> _Requirement_
Copy the whole listing verbatim.

[Listed entries Boundary: Start]

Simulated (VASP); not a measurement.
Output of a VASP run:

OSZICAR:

[Listed entries Boundary: End]

> _Response area_
Simulated (VASP); not a measurement.
Output of a VASP run:

OSZICAR:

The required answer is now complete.